WORK INSTRUCTION:
Write every line of the following listing exactly as it reads.

RECORD EXTRACTS:
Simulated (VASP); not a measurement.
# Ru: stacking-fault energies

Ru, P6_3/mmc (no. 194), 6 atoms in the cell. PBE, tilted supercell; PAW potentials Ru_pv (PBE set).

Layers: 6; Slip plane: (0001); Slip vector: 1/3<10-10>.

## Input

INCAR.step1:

YOUR RESPONSE:
Simulated (VASP); not a measurement.
# Ru: stacking-fault energies

Ru, P6_3/mmc (no. 194), 6 atoms in the cell. PBE, tilted supercell; PAW potentials Ru_pv (PBE set).

Layers: 6; Slip plane: (0001); Slip vector: 1/3<10-10>.

## Input

INCAR.step1:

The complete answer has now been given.